*** Given information Section Begins ***

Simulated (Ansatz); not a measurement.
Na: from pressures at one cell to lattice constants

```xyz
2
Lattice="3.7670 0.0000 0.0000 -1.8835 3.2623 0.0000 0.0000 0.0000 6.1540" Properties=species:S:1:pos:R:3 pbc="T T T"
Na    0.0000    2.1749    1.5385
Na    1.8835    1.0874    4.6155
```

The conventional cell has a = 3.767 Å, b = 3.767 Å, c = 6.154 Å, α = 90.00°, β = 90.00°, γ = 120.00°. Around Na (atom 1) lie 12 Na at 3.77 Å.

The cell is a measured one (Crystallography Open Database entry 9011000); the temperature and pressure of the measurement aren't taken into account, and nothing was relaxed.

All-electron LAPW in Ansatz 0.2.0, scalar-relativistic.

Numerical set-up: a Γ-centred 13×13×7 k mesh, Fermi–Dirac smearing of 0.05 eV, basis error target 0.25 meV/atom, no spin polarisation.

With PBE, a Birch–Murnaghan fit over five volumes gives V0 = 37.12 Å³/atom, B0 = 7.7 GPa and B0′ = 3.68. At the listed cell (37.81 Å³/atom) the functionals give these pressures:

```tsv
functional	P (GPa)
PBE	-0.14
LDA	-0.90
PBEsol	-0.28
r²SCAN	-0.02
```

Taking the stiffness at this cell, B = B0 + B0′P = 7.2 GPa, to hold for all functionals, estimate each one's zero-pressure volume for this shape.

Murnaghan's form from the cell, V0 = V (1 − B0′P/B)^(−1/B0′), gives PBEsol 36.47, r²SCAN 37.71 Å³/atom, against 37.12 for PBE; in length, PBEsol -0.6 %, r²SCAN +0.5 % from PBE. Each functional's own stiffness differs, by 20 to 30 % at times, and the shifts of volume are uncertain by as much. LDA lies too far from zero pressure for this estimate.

*** Given information Section Ends ***

## Work task
Reproduce, character for character, only the lines of the preceding data that start at the line with "With PBE, a" and end at the line with "Taking the stiffness", both included.

## Result
With PBE, a Birch–Murnaghan fit over five volumes gives V0 = 37.12 Å³/atom, B0 = 7.7 GPa and B0′ = 3.68. At the listed cell (37.81 Å³/atom) the functionals give these pressures:

```tsv
functional	P (GPa)
PBE	-0.14
LDA	-0.90
PBEsol	-0.28
r²SCAN	-0.02
```

Taking the stiffness at this cell, B = B0 + B0′P = 7.2 GPa, to hold for all functionals, estimate each one's zero-pressure volume for this shape.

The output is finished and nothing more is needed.